┄┄┄┄┄┄┄┄┄┄┄┄┄┄┄┄┄┄┄┄

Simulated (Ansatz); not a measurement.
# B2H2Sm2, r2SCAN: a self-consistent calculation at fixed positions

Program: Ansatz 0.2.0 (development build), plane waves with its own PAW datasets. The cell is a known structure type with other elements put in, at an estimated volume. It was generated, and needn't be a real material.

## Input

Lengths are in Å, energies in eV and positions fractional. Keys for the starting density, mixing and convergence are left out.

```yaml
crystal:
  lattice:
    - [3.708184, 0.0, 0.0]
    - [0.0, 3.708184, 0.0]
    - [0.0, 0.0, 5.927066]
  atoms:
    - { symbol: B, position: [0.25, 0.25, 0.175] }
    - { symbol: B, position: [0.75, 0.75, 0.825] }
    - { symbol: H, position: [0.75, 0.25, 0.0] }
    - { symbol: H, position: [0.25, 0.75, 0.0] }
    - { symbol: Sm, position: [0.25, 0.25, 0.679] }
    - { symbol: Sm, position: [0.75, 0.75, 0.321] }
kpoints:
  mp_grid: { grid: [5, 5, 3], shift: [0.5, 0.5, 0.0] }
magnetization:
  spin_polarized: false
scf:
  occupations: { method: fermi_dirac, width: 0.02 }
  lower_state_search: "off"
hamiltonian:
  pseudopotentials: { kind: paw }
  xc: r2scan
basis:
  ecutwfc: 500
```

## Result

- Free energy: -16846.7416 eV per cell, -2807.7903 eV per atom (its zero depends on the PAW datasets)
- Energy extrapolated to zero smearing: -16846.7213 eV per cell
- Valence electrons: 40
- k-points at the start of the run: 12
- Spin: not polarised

┄┄┄┄┄┄┄┄┄┄┄┄┄┄┄┄┄┄┄┄

Give back every line above, unchanged.

Simulated (Ansatz); not a measurement.
# B2H2Sm2, r2SCAN: a self-consistent calculation at fixed positions

Program: Ansatz 0.2.0 (development build), plane waves with its own PAW datasets. The cell is a known structure type with other elements put in, at an estimated volume. It was generated, and needn't be a real material.

## Input

Lengths are in Å, energies in eV and positions fractional. Keys for the starting density, mixing and convergence are left out.

```yaml
crystal:
  lattice:
    - [3.708184, 0.0, 0.0]
    - [0.0, 3.708184, 0.0]
    - [0.0, 0.0, 5.927066]
  atoms:
    - { symbol: B, position: [0.25, 0.25, 0.175] }
    - { symbol: B, position: [0.75, 0.75, 0.825] }
    - { symbol: H, position: [0.75, 0.25, 0.0] }
    - { symbol: H, position: [0.25, 0.75, 0.0] }
    - { symbol: Sm, position: [0.25, 0.25, 0.679] }
    - { symbol: Sm, position: [0.75, 0.75, 0.321] }
kpoints:
  mp_grid: { grid: [5, 5, 3], shift: [0.5, 0.5, 0.0] }
magnetization:
  spin_polarized: false
scf:
  occupations: { method: fermi_dirac, width: 0.02 }
  lower_state_search: "off"
hamiltonian:
  pseudopotentials: { kind: paw }
  xc: r2scan
basis:
  ecutwfc: 500
```

## Result

- Free energy: -16846.7416 eV per cell, -2807.7903 eV per atom (its zero depends on the PAW datasets)
- Energy extrapolated to zero smearing: -16846.7213 eV per cell
- Valence electrons: 40
- k-points at the start of the run: 12
- Spin: not polarised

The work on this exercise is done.